WORK TASK: This exercise calls for every record to be set down again, exactly and in full.

RECORDS SUPPLIED:
*** Begin section ***

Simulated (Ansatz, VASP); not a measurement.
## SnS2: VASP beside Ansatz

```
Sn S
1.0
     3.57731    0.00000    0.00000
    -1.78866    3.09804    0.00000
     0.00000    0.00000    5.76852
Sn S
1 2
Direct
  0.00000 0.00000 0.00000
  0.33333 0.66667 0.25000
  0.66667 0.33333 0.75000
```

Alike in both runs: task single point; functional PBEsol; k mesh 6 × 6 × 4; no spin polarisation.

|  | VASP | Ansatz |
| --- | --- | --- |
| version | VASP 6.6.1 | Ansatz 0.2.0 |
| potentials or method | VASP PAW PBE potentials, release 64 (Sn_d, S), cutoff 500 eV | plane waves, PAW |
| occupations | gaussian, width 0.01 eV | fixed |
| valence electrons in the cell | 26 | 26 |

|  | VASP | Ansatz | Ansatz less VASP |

*** End section ***

WRITTEN REPLY:
Simulated (Ansatz, VASP); not a measurement.
## SnS2: VASP beside Ansatz

```
Sn S
1.0
     3.57731    0.00000    0.00000
    -1.78866    3.09804    0.00000
     0.00000    0.00000    5.76852
Sn S
1 2
Direct
  0.00000 0.00000 0.00000
  0.33333 0.66667 0.25000
  0.66667 0.33333 0.75000
```

Alike in both runs: task single point; functional PBEsol; k mesh 6 × 6 × 4; no spin polarisation.

|  | VASP | Ansatz |
| --- | --- | --- |
| version | VASP 6.6.1 | Ansatz 0.2.0 |
| potentials or method | VASP PAW PBE potentials, release 64 (Sn_d, S), cutoff 500 eV | plane waves, PAW |
| occupations | gaussian, width 0.01 eV | fixed |
| valence electrons in the cell | 26 | 26 |

|  | VASP | Ansatz | Ansatz less VASP |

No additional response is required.